> Work order: Down to the last line, output the records below exactly.

● ● ●
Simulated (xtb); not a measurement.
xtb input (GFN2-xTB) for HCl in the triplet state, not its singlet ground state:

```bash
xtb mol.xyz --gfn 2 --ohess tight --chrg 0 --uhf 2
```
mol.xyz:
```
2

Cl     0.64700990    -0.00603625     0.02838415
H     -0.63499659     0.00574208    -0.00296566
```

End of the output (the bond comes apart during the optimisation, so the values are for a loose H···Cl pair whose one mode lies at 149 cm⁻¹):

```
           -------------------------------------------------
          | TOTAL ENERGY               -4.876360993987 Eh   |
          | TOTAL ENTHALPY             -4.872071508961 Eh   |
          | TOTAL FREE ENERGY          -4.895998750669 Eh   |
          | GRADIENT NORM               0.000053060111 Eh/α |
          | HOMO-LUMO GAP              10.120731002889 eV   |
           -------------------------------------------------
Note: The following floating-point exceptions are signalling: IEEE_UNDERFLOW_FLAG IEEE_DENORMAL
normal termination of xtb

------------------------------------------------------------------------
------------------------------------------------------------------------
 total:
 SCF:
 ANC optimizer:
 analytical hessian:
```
● ● ●

> Written answer:
Simulated (xtb); not a measurement.
xtb input (GFN2-xTB) for HCl in the triplet state, not its singlet ground state:

```bash
xtb mol.xyz --gfn 2 --ohess tight --chrg 0 --uhf 2
```
mol.xyz:
```
2

Cl     0.64700990    -0.00603625     0.02838415
H     -0.63499659     0.00574208    -0.00296566
```

End of the output (the bond comes apart during the optimisation, so the values are for a loose H···Cl pair whose one mode lies at 149 cm⁻¹):

```
           -------------------------------------------------
          | TOTAL ENERGY               -4.876360993987 Eh   |
          | TOTAL ENTHALPY             -4.872071508961 Eh   |
          | TOTAL FREE ENERGY          -4.895998750669 Eh   |
          | GRADIENT NORM               0.000053060111 Eh/α |
          | HOMO-LUMO GAP              10.120731002889 eV   |
           -------------------------------------------------
Note: The following floating-point exceptions are signalling: IEEE_UNDERFLOW_FLAG IEEE_DENORMAL
normal termination of xtb

------------------------------------------------------------------------
------------------------------------------------------------------------
 total:
 SCF:
 ANC optimizer:
 analytical hessian:
```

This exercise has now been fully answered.